Material supplied →
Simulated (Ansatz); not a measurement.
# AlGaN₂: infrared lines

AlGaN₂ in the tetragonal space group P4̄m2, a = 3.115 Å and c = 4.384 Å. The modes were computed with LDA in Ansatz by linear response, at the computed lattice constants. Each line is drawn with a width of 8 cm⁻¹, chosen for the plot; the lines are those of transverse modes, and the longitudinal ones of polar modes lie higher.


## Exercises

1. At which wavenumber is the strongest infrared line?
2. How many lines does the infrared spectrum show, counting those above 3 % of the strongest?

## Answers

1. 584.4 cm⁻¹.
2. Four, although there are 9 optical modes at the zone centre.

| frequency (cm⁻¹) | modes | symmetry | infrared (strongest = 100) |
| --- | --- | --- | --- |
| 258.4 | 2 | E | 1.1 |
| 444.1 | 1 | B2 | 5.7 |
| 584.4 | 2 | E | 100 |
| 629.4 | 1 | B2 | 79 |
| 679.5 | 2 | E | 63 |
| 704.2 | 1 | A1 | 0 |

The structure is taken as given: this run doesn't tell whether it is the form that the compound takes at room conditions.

Requirement → Only the lines above from the one with "1. At which" up to and including the one with "704.2 | 1 | A1 | 0 |" should be repeated, exactly as written.

Problem solution →
1. At which wavenumber is the strongest infrared line?
2. How many lines does the infrared spectrum show, counting those above 3 % of the strongest?

## Answers

1. 584.4 cm⁻¹.
2. Four, although there are 9 optical modes at the zone centre.

| frequency (cm⁻¹) | modes | symmetry | infrared (strongest = 100) |
| --- | --- | --- | --- |
| 258.4 | 2 | E | 1.1 |
| 444.1 | 1 | B2 | 5.7 |
| 584.4 | 2 | E | 100 |
| 629.4 | 1 | B2 | 79 |
| 679.5 | 2 | E | 63 |
| 704.2 | 1 | A1 | 0 |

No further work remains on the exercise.